Below are some records; return each one exactly as written.

DATA PROVIDED section start
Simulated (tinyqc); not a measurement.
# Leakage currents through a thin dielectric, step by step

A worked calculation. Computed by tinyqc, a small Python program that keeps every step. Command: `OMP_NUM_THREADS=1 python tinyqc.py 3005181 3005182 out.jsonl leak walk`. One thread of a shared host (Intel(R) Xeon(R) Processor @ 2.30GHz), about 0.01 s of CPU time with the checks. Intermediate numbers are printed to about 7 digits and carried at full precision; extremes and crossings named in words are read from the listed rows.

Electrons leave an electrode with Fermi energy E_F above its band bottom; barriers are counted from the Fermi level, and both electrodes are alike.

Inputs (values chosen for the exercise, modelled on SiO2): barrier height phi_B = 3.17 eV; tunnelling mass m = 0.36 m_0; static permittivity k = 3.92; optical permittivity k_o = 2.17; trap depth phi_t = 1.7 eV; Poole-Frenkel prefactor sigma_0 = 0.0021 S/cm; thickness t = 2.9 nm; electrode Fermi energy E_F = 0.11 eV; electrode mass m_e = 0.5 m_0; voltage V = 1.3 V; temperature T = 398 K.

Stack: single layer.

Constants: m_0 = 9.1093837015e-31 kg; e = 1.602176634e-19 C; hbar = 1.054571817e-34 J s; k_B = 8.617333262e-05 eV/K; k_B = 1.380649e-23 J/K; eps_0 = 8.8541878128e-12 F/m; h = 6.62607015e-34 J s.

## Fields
DATA PROVIDED section end

* [RESPONSE BOX]:
Simulated (tinyqc); not a measurement.
# Leakage currents through a thin dielectric, step by step

A worked calculation. Computed by tinyqc, a small Python program that keeps every step. Command: `OMP_NUM_THREADS=1 python tinyqc.py 3005181 3005182 out.jsonl leak walk`. One thread of a shared host (Intel(R) Xeon(R) Processor @ 2.30GHz), about 0.01 s of CPU time with the checks. Intermediate numbers are printed to about 7 digits and carried at full precision; extremes and crossings named in words are read from the listed rows.

Electrons leave an electrode with Fermi energy E_F above its band bottom; barriers are counted from the Fermi level, and both electrodes are alike.

Inputs (values chosen for the exercise, modelled on SiO2): barrier height phi_B = 3.17 eV; tunnelling mass m = 0.36 m_0; static permittivity k = 3.92; optical permittivity k_o = 2.17; trap depth phi_t = 1.7 eV; Poole-Frenkel prefactor sigma_0 = 0.0021 S/cm; thickness t = 2.9 nm; electrode Fermi energy E_F = 0.11 eV; electrode mass m_e = 0.5 m_0; voltage V = 1.3 V; temperature T = 398 K.

Stack: single layer.

Constants: m_0 = 9.1093837015e-31 kg; e = 1.602176634e-19 C; hbar = 1.054571817e-34 J s; k_B = 8.617333262e-05 eV/K; k_B = 1.380649e-23 J/K; eps_0 = 8.8541878128e-12 F/m; h = 6.62607015e-34 J s.

## Fields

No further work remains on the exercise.